Every line from the first in the listing below to the line containing "waves, PAW |" is to be repeated exactly, and no line past it.

- - -
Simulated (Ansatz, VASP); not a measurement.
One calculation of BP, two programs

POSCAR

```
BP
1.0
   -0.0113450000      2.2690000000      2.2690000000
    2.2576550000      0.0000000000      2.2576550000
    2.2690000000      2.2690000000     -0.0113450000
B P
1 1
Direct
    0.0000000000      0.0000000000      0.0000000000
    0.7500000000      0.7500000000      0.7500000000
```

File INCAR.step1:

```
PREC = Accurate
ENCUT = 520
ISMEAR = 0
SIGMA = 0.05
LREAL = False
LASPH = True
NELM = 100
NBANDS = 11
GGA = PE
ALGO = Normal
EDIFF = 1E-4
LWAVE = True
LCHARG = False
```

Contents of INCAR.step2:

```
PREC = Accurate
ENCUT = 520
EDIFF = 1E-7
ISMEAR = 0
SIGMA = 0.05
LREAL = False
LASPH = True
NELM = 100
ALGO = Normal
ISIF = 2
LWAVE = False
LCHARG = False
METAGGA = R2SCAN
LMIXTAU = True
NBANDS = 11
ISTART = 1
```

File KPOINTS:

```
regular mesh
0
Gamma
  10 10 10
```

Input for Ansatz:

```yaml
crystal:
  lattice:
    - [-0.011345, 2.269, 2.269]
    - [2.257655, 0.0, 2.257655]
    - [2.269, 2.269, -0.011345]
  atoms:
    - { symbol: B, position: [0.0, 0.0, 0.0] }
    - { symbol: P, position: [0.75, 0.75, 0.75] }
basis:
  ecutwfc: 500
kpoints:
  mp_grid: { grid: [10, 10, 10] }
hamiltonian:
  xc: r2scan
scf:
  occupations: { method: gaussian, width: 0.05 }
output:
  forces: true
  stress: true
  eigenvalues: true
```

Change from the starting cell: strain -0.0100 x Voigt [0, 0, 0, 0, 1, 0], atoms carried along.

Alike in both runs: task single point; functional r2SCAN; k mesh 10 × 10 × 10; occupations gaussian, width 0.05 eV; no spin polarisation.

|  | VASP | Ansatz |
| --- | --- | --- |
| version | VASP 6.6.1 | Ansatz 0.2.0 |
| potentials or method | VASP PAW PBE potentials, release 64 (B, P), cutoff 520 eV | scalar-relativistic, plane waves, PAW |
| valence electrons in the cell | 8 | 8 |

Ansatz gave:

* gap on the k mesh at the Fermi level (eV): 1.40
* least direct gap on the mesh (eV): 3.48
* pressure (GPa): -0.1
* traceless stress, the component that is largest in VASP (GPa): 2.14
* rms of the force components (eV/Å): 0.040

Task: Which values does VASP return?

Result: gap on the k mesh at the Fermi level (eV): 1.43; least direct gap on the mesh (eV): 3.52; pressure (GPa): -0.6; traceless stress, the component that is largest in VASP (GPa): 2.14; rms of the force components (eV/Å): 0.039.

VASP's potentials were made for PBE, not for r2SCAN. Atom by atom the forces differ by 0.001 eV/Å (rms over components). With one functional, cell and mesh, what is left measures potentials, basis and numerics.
- - -

▶ YOUR SOLUTION
Simulated (Ansatz, VASP); not a measurement.
One calculation of BP, two programs

POSCAR

```
BP
1.0
   -0.0113450000      2.2690000000      2.2690000000
    2.2576550000      0.0000000000      2.2576550000
    2.2690000000      2.2690000000     -0.0113450000
B P
1 1
Direct
    0.0000000000      0.0000000000      0.0000000000
    0.7500000000      0.7500000000      0.7500000000
```

File INCAR.step1:

```
PREC = Accurate
ENCUT = 520
ISMEAR = 0
SIGMA = 0.05
LREAL = False
LASPH = True
NELM = 100
NBANDS = 11
GGA = PE
ALGO = Normal
EDIFF = 1E-4
LWAVE = True
LCHARG = False
```

Contents of INCAR.step2:

```
PREC = Accurate
ENCUT = 520
EDIFF = 1E-7
ISMEAR = 0
SIGMA = 0.05
LREAL = False
LASPH = True
NELM = 100
ALGO = Normal
ISIF = 2
LWAVE = False
LCHARG = False
METAGGA = R2SCAN
LMIXTAU = True
NBANDS = 11
ISTART = 1
```

File KPOINTS:

```
regular mesh
0
Gamma
  10 10 10
```

Input for Ansatz:

```yaml
crystal:
  lattice:
    - [-0.011345, 2.269, 2.269]
    - [2.257655, 0.0, 2.257655]
    - [2.269, 2.269, -0.011345]
  atoms:
    - { symbol: B, position: [0.0, 0.0, 0.0] }
    - { symbol: P, position: [0.75, 0.75, 0.75] }
basis:
  ecutwfc: 500
kpoints:
  mp_grid: { grid: [10, 10, 10] }
hamiltonian:
  xc: r2scan
scf:
  occupations: { method: gaussian, width: 0.05 }
output:
  forces: true
  stress: true
  eigenvalues: true
```

Change from the starting cell: strain -0.0100 x Voigt [0, 0, 0, 0, 1, 0], atoms carried along.

Alike in both runs: task single point; functional r2SCAN; k mesh 10 × 10 × 10; occupations gaussian, width 0.05 eV; no spin polarisation.

|  | VASP | Ansatz |
| --- | --- | --- |
| version | VASP 6.6.1 | Ansatz 0.2.0 |
| potentials or method | VASP PAW PBE potentials, release 64 (B, P), cutoff 520 eV | scalar-relativistic, plane waves, PAW |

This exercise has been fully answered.